Brief: An exact copy of every record is required.

Data extract:
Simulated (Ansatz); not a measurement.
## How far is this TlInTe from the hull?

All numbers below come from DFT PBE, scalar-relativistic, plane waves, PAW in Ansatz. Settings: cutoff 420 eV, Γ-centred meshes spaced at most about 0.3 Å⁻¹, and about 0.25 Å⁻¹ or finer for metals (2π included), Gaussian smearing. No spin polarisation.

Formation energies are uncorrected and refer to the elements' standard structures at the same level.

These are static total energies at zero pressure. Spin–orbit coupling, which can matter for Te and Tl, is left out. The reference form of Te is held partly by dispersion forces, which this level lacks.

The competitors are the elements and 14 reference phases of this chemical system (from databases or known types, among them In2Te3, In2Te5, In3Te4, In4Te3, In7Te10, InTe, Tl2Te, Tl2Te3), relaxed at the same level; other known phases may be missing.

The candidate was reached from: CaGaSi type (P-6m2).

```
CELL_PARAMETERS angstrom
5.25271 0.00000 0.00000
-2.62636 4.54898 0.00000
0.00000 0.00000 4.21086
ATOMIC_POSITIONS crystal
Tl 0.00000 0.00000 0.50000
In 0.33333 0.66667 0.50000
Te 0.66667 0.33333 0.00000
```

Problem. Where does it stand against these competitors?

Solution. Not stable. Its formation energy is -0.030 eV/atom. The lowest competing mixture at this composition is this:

Task solution:
Simulated (Ansatz); not a measurement.
## How far is this TlInTe from the hull?

All numbers below come from DFT PBE, scalar-relativistic, plane waves, PAW in Ansatz. Settings: cutoff 420 eV, Γ-centred meshes spaced at most about 0.3 Å⁻¹, and about 0.25 Å⁻¹ or finer for metals (2π included), Gaussian smearing. No spin polarisation.

Formation energies are uncorrected and refer to the elements' standard structures at the same level.

These are static total energies at zero pressure. Spin–orbit coupling, which can matter for Te and Tl, is left out. The reference form of Te is held partly by dispersion forces, which this level lacks.

The competitors are the elements and 14 reference phases of this chemical system (from databases or known types, among them In2Te3, In2Te5, In3Te4, In4Te3, In7Te10, InTe, Tl2Te, Tl2Te3), relaxed at the same level; other known phases may be missing.

The candidate was reached from: CaGaSi type (P-6m2).

```
CELL_PARAMETERS angstrom
5.25271 0.00000 0.00000
-2.62636 4.54898 0.00000
0.00000 0.00000 4.21086
ATOMIC_POSITIONS crystal
Tl 0.00000 0.00000 0.50000
In 0.33333 0.66667 0.50000
Te 0.66667 0.33333 0.00000
```

Problem. Where does it stand against these competitors?

Solution. Not stable. Its formation energy is -0.030 eV/atom. The lowest competing mixture at this composition is this:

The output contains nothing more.